Activity.
Every record here must be set down once more, precisely as it reads.

===== Supplied entries =====
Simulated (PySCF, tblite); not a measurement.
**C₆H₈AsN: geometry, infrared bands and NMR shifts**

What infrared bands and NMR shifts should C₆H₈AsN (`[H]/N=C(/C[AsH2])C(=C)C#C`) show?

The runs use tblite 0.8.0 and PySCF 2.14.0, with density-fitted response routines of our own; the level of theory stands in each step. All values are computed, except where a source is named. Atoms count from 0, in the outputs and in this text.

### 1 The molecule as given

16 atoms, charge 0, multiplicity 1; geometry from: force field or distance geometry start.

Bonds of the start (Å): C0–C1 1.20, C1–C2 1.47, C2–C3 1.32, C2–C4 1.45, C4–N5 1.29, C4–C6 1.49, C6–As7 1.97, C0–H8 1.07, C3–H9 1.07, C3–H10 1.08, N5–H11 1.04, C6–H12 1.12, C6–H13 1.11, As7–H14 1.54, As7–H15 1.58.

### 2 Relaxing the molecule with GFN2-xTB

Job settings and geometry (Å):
=====

Answer area.
Simulated (PySCF, tblite); not a measurement.
**C₆H₈AsN: geometry, infrared bands and NMR shifts**

What infrared bands and NMR shifts should C₆H₈AsN (`[H]/N=C(/C[AsH2])C(=C)C#C`) show?

The runs use tblite 0.8.0 and PySCF 2.14.0, with density-fitted response routines of our own; the level of theory stands in each step. All values are computed, except where a source is named. Atoms count from 0, in the outputs and in this text.

### 1 The molecule as given

16 atoms, charge 0, multiplicity 1; geometry from: force field or distance geometry start.

Bonds of the start (Å): C0–C1 1.20, C1–C2 1.47, C2–C3 1.32, C2–C4 1.45, C4–N5 1.29, C4–C6 1.49, C6–As7 1.97, C0–H8 1.07, C3–H9 1.07, C3–H10 1.08, N5–H11 1.04, C6–H12 1.12, C6–H13 1.11, As7–H14 1.54, As7–H15 1.58.

### 2 Relaxing the molecule with GFN2-xTB

Job settings and geometry (Å):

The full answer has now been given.